*Task item*. Write back every record verbatim.

(Excerpted data Opens)

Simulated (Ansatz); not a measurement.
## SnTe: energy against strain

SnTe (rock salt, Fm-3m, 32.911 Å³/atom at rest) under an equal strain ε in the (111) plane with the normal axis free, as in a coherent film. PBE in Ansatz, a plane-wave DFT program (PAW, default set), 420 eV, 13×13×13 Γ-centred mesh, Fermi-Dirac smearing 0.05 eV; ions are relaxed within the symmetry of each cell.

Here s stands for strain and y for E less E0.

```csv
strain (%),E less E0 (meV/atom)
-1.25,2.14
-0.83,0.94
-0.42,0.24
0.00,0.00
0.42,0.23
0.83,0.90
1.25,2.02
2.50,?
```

(Excerpted data Closes)

*Answer space*.
Simulated (Ansatz); not a measurement.
## SnTe: energy against strain

SnTe (rock salt, Fm-3m, 32.911 Å³/atom at rest) under an equal strain ε in the (111) plane with the normal axis free, as in a coherent film. PBE in Ansatz, a plane-wave DFT program (PAW, default set), 420 eV, 13×13×13 Γ-centred mesh, Fermi-Dirac smearing 0.05 eV; ions are relaxed within the symmetry of each cell.

Here s stands for strain and y for E less E0.

```csv
strain (%),E less E0 (meV/atom)
-1.25,2.14
-0.83,0.94
-0.42,0.24
0.00,0.00
0.42,0.23
0.83,0.90
1.25,2.02
2.50,?
```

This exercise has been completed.